BEGIN Data extracts
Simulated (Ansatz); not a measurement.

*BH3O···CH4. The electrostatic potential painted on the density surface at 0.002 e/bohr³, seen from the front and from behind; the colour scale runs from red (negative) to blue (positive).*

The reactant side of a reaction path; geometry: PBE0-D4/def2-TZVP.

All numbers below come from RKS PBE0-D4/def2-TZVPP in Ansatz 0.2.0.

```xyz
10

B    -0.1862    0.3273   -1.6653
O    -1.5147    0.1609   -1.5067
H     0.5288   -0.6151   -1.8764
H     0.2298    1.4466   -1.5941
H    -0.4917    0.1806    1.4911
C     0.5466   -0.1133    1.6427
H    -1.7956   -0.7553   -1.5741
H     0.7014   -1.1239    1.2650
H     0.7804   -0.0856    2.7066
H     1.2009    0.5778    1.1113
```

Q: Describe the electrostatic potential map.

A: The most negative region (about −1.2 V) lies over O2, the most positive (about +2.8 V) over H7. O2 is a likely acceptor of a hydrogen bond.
END Data extracts

__Brief__. Word for word, repeat the data from its first line through the line with "Q: Describe the electrostatic potential map.", including both of those lines and no others.

__Answer space__.
Simulated (Ansatz); not a measurement.

*BH3O···CH4. The electrostatic potential painted on the density surface at 0.002 e/bohr³, seen from the front and from behind; the colour scale runs from red (negative) to blue (positive).*

The reactant side of a reaction path; geometry: PBE0-D4/def2-TZVP.

All numbers below come from RKS PBE0-D4/def2-TZVPP in Ansatz 0.2.0.

```xyz
10

B    -0.1862    0.3273   -1.6653
O    -1.5147    0.1609   -1.5067
H     0.5288   -0.6151   -1.8764
H     0.2298    1.4466   -1.5941
H    -0.4917    0.1806    1.4911
C     0.5466   -0.1133    1.6427
H    -1.7956   -0.7553   -1.5741
H     0.7014   -1.1239    1.2650
H     0.7804   -0.0856    2.7066
H     1.2009    0.5778    1.1113
```

Q: Describe the electrostatic potential map.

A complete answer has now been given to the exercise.